◆ Activity ◆
Extract every record, keeping each one exactly as it is.

◆ Excerpted records ◆
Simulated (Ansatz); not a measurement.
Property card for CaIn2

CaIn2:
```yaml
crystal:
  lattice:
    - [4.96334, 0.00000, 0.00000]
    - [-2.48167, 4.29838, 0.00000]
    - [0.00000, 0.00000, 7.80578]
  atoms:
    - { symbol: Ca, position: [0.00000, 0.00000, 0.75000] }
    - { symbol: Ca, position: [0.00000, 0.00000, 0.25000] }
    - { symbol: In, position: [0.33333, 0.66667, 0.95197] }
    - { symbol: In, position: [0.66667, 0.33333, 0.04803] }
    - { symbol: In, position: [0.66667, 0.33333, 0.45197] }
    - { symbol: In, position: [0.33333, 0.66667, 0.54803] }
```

◆ Answer section ◆
Simulated (Ansatz); not a measurement.
Property card for CaIn2

CaIn2:
```yaml
crystal:
  lattice:
    - [4.96334, 0.00000, 0.00000]
    - [-2.48167, 4.29838, 0.00000]
    - [0.00000, 0.00000, 7.80578]
  atoms:
    - { symbol: Ca, position: [0.00000, 0.00000, 0.75000] }
    - { symbol: Ca, position: [0.00000, 0.00000, 0.25000] }
    - { symbol: In, position: [0.33333, 0.66667, 0.95197] }
    - { symbol: In, position: [0.66667, 0.33333, 0.04803] }
    - { symbol: In, position: [0.66667, 0.33333, 0.45197] }
    - { symbol: In, position: [0.33333, 0.66667, 0.54803] }
```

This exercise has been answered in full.